####################
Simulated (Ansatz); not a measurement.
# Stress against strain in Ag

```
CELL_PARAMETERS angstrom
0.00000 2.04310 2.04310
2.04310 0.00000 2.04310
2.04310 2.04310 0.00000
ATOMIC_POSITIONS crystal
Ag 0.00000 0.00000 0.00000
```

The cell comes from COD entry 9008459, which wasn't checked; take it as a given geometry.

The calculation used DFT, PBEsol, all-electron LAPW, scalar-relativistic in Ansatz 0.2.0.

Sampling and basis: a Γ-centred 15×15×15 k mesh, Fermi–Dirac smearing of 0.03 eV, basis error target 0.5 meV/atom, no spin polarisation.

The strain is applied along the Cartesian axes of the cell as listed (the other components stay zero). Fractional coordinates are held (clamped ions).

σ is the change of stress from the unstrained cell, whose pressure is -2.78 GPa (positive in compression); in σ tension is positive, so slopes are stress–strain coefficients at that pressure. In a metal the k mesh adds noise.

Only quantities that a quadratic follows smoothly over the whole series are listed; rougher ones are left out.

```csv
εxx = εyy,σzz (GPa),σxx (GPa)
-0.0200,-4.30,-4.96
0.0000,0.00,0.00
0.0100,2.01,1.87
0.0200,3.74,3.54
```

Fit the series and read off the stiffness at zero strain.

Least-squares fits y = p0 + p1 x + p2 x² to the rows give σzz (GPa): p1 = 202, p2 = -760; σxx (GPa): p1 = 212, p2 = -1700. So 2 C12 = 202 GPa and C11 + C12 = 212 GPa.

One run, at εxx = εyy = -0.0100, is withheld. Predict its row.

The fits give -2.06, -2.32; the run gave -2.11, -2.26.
####################

## Work order
Please write out exactly the lines from the start of the data through the line that contains "One run, at", both ends included, and nothing else.

## Answer section
Simulated (Ansatz); not a measurement.
# Stress against strain in Ag

```
CELL_PARAMETERS angstrom
0.00000 2.04310 2.04310
2.04310 0.00000 2.04310
2.04310 2.04310 0.00000
ATOMIC_POSITIONS crystal
Ag 0.00000 0.00000 0.00000
```

The cell comes from COD entry 9008459, which wasn't checked; take it as a given geometry.

The calculation used DFT, PBEsol, all-electron LAPW, scalar-relativistic in Ansatz 0.2.0.

Sampling and basis: a Γ-centred 15×15×15 k mesh, Fermi–Dirac smearing of 0.03 eV, basis error target 0.5 meV/atom, no spin polarisation.

The strain is applied along the Cartesian axes of the cell as listed (the other components stay zero). Fractional coordinates are held (clamped ions).

σ is the change of stress from the unstrained cell, whose pressure is -2.78 GPa (positive in compression); in σ tension is positive, so slopes are stress–strain coefficients at that pressure. In a metal the k mesh adds noise.

Only quantities that a quadratic follows smoothly over the whole series are listed; rougher ones are left out.

```csv
εxx = εyy,σzz (GPa),σxx (GPa)
-0.0200,-4.30,-4.96
0.0000,0.00,0.00
0.0100,2.01,1.87
0.0200,3.74,3.54
```

Fit the series and read off the stiffness at zero strain.

Least-squares fits y = p0 + p1 x + p2 x² to the rows give σzz (GPa): p1 = 202, p2 = -760; σxx (GPa): p1 = 212, p2 = -1700. So 2 C12 = 202 GPa and C11 + C12 = 212 GPa.

One run, at εxx = εyy = -0.0100, is withheld. Predict its row.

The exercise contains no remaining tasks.